» **ASSIGNMENT**: In the material below, find the line with "We consider MgB4" and the line with "SCF k mesh)", then output those two lines and every line between them, exactly.

» **SUPPLIED MATERIAL**:
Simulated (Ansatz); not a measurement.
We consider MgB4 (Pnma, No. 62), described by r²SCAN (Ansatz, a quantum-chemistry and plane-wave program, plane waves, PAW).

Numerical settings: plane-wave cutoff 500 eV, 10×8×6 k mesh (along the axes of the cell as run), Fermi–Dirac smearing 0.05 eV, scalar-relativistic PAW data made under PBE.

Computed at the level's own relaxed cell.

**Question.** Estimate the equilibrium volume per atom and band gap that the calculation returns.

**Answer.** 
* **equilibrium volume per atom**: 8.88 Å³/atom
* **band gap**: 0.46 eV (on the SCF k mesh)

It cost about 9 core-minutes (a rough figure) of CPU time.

» **EXERCISE ANSWER**:
We consider MgB4 (Pnma, No. 62), described by r²SCAN (Ansatz, a quantum-chemistry and plane-wave program, plane waves, PAW).

Numerical settings: plane-wave cutoff 500 eV, 10×8×6 k mesh (along the axes of the cell as run), Fermi–Dirac smearing 0.05 eV, scalar-relativistic PAW data made under PBE.

Computed at the level's own relaxed cell.

**Question.** Estimate the equilibrium volume per atom and band gap that the calculation returns.

**Answer.** 
* **equilibrium volume per atom**: 8.88 Å³/atom
* **band gap**: 0.46 eV (on the SCF k mesh)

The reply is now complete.